--- WORK ORDER ---
Whatever the records below say, write them all out exactly.

--- MATERIAL SUPPLIED ---
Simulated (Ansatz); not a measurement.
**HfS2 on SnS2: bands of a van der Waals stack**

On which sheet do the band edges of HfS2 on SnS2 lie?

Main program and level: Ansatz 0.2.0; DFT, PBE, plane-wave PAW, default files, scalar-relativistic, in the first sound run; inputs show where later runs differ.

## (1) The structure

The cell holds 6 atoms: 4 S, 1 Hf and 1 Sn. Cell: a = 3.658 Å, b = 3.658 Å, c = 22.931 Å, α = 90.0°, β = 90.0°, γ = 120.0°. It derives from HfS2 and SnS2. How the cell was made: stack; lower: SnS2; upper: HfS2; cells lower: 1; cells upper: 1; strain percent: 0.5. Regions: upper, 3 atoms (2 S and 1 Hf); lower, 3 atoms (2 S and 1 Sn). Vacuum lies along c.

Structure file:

--- TASK SOLUTION ---
Simulated (Ansatz); not a measurement.
**HfS2 on SnS2: bands of a van der Waals stack**

On which sheet do the band edges of HfS2 on SnS2 lie?

Main program and level: Ansatz 0.2.0; DFT, PBE, plane-wave PAW, default files, scalar-relativistic, in the first sound run; inputs show where later runs differ.

## (1) The structure

The cell holds 6 atoms: 4 S, 1 Hf and 1 Sn. Cell: a = 3.658 Å, b = 3.658 Å, c = 22.931 Å, α = 90.0°, β = 90.0°, γ = 120.0°. It derives from HfS2 and SnS2. How the cell was made: stack; lower: SnS2; upper: HfS2; cells lower: 1; cells upper: 1; strain percent: 0.5. Regions: upper, 3 atoms (2 S and 1 Hf); lower, 3 atoms (2 S and 1 Sn). Vacuum lies along c.

Structure file:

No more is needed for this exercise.